Requirement :: Return each entry below without any alteration.

━━━ Excerpted data
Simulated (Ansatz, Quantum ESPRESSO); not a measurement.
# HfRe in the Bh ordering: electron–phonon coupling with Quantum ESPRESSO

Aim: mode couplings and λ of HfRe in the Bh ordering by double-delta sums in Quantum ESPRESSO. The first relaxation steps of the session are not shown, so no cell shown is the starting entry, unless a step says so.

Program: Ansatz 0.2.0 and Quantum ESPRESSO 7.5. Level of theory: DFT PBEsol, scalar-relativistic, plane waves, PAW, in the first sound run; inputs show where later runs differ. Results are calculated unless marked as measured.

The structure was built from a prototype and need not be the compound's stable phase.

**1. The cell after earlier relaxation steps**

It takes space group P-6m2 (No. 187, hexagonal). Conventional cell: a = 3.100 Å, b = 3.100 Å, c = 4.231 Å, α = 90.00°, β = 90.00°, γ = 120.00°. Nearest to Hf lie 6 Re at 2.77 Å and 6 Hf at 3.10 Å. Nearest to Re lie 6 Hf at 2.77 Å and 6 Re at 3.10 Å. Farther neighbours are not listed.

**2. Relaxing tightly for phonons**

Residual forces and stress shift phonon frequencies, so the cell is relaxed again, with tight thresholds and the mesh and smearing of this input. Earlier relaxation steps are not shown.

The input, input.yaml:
━━━━━━

Answer area ::
Simulated (Ansatz, Quantum ESPRESSO); not a measurement.
# HfRe in the Bh ordering: electron–phonon coupling with Quantum ESPRESSO

Aim: mode couplings and λ of HfRe in the Bh ordering by double-delta sums in Quantum ESPRESSO. The first relaxation steps of the session are not shown, so no cell shown is the starting entry, unless a step says so.

Program: Ansatz 0.2.0 and Quantum ESPRESSO 7.5. Level of theory: DFT PBEsol, scalar-relativistic, plane waves, PAW, in the first sound run; inputs show where later runs differ. Results are calculated unless marked as measured.

The structure was built from a prototype and need not be the compound's stable phase.

**1. The cell after earlier relaxation steps**

It takes space group P-6m2 (No. 187, hexagonal). Conventional cell: a = 3.100 Å, b = 3.100 Å, c = 4.231 Å, α = 90.00°, β = 90.00°, γ = 120.00°. Nearest to Hf lie 6 Re at 2.77 Å and 6 Hf at 3.10 Å. Nearest to Re lie 6 Hf at 2.77 Å and 6 Re at 3.10 Å. Farther neighbours are not listed.

**2. Relaxing tightly for phonons**

Residual forces and stress shift phonon frequencies, so the cell is relaxed again, with tight thresholds and the mesh and smearing of this input. Earlier relaxation steps are not shown.

The input, input.yaml:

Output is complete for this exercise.